- Work request
Below this sentence is a listing; return exactly its lines from the one with "# K2Te3: a trial structure relaxed" to the one with "The starting structure**", both kept, and nothing more.

- Provided data
┌──
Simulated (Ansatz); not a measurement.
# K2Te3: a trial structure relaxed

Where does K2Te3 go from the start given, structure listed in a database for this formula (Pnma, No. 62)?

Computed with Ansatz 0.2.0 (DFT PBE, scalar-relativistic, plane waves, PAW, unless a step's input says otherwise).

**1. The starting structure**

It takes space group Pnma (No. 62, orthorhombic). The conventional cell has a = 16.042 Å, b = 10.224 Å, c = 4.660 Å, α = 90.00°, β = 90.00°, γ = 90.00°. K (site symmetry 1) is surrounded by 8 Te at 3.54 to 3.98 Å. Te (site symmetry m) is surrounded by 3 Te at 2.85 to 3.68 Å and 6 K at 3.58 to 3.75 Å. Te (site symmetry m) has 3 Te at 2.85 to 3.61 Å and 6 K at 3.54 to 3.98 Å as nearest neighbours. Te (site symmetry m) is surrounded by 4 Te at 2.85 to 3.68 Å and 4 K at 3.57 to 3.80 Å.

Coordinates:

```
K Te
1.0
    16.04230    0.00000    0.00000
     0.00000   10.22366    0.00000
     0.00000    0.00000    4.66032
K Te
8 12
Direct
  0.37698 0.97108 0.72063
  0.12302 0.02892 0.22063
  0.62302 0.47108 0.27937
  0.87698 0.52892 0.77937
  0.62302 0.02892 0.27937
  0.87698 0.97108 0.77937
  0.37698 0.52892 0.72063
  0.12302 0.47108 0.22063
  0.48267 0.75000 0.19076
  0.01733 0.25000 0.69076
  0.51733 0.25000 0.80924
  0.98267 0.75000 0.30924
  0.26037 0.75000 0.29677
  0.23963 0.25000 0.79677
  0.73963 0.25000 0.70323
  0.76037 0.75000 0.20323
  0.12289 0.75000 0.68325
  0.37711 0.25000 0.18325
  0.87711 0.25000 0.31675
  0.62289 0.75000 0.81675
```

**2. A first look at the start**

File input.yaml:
└──

- Worked solution
# K2Te3: a trial structure relaxed

Where does K2Te3 go from the start given, structure listed in a database for this formula (Pnma, No. 62)?

Computed with Ansatz 0.2.0 (DFT PBE, scalar-relativistic, plane waves, PAW, unless a step's input says otherwise).

**1. The starting structure**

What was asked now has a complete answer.